++++++++++++++++++++

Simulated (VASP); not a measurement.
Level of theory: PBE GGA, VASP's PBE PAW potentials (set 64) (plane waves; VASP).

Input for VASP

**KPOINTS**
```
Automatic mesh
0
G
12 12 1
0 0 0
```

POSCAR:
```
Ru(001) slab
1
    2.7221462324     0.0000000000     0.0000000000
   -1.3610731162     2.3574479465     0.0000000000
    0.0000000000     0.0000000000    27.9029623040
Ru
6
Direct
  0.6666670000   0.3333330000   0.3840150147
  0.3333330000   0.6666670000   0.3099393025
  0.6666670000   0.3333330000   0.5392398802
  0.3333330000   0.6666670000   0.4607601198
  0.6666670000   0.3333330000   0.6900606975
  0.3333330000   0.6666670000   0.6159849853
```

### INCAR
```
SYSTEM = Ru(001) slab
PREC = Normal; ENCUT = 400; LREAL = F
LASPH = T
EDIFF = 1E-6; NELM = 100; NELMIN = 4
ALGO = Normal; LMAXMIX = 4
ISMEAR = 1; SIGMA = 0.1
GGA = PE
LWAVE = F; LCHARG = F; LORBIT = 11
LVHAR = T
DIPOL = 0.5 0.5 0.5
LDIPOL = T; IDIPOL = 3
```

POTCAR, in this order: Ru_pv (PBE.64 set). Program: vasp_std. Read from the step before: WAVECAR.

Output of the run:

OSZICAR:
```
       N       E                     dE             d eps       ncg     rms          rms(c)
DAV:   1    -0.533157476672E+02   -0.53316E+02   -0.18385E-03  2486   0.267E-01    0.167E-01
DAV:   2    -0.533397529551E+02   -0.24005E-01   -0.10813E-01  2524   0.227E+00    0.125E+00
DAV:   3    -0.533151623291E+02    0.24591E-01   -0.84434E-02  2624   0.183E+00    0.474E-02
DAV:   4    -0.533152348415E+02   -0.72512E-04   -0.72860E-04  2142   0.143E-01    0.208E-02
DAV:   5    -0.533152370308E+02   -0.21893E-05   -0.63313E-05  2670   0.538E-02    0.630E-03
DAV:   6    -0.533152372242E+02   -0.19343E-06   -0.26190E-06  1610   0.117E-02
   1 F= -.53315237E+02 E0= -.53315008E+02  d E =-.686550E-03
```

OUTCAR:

++++++++++++++++++++

• WORK ORDER
Only the lines from the beginning of the material through the line with "POTCAR, in this" should appear in the answer, each copied exactly.

• EXERCISE ANSWER
Simulated (VASP); not a measurement.
Level of theory: PBE GGA, VASP's PBE PAW potentials (set 64) (plane waves; VASP).

Input for VASP

**KPOINTS**
```
Automatic mesh
0
G
12 12 1
0 0 0
```

POSCAR:
```
Ru(001) slab
1
    2.7221462324     0.0000000000     0.0000000000
   -1.3610731162     2.3574479465     0.0000000000
    0.0000000000     0.0000000000    27.9029623040
Ru
6
Direct
  0.6666670000   0.3333330000   0.3840150147
  0.3333330000   0.6666670000   0.3099393025
  0.6666670000   0.3333330000   0.5392398802
  0.3333330000   0.6666670000   0.4607601198
  0.6666670000   0.3333330000   0.6900606975
  0.3333330000   0.6666670000   0.6159849853
```

### INCAR
```
SYSTEM = Ru(001) slab
PREC = Normal; ENCUT = 400; LREAL = F
LASPH = T
EDIFF = 1E-6; NELM = 100; NELMIN = 4
ALGO = Normal; LMAXMIX = 4
ISMEAR = 1; SIGMA = 0.1
GGA = PE
LWAVE = F; LCHARG = F; LORBIT = 11
LVHAR = T
DIPOL = 0.5 0.5 0.5
LDIPOL = T; IDIPOL = 3
```

POTCAR, in this order: Ru_pv (PBE.64 set). Program: vasp_std. Read from the step before: WAVECAR.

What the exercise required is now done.